*** STORED DATA Section Begins ***

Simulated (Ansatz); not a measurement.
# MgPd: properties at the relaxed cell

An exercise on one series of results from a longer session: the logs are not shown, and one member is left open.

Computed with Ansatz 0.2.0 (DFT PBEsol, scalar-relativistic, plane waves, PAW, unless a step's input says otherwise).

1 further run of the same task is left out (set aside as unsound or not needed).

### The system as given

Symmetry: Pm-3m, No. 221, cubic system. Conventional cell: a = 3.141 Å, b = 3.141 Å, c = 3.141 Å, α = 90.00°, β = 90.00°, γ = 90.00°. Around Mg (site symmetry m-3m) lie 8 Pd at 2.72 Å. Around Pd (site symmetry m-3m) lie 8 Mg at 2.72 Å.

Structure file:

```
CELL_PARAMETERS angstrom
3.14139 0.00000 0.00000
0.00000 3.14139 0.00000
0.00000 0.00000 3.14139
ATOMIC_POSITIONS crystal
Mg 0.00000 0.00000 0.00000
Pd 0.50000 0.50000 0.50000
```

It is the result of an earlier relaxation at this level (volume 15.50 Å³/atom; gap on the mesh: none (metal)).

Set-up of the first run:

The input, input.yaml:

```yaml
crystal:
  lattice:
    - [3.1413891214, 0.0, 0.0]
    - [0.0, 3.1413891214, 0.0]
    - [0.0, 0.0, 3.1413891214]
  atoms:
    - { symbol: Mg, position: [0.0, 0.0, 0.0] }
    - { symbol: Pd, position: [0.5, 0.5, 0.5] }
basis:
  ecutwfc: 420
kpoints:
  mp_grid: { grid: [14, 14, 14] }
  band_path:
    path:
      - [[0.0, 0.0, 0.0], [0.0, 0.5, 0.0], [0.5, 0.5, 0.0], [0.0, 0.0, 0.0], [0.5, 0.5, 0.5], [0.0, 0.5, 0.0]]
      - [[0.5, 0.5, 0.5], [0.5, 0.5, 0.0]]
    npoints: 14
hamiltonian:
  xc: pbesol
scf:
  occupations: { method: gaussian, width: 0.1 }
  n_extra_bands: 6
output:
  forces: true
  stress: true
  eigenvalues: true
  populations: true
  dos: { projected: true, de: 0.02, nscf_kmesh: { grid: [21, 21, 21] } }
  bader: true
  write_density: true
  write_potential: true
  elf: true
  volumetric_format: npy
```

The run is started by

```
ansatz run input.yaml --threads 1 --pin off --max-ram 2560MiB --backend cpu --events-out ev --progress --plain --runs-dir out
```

*** STORED DATA Section Ends ***

Please reproduce exactly the lines in the listing above from the one containing "1 further run" through the one containing "### The system as given", both included, and nothing more.

**TASK OUTPUT**
1 further run of the same task is left out (set aside as unsound or not needed).

### The system as given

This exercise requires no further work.